:: Dataset excerpts ::
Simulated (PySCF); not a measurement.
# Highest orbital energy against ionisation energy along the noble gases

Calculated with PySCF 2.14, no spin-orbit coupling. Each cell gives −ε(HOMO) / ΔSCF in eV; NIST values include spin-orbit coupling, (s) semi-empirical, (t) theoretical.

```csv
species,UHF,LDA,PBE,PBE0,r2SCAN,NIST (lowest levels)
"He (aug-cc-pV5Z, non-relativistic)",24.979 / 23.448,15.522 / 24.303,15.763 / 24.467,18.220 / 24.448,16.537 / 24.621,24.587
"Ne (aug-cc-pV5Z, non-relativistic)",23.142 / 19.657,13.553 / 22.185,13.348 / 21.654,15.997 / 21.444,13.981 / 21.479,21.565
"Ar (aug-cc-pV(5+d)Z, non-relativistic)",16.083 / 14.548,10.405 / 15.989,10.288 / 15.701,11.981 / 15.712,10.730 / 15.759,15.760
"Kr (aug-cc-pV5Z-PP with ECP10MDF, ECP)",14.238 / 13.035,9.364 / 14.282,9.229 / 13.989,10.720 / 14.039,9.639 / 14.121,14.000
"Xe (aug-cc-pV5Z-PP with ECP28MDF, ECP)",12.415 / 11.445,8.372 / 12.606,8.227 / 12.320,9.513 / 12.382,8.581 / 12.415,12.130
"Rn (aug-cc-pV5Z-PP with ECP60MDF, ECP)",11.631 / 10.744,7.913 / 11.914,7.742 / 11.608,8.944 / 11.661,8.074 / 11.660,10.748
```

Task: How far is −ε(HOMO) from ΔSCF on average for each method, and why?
:::

== Assignment ==
Up to and including the line containing "Calculated with PySCF", please write out the listing exactly, starting from its first line.

== Exercise output ==
Simulated (PySCF); not a measurement.
# Highest orbital energy against ionisation energy along the noble gases

Calculated with PySCF 2.14, no spin-orbit coupling. Each cell gives −ε(HOMO) / ΔSCF in eV; NIST values include spin-orbit coupling, (s) semi-empirical, (t) theoretical.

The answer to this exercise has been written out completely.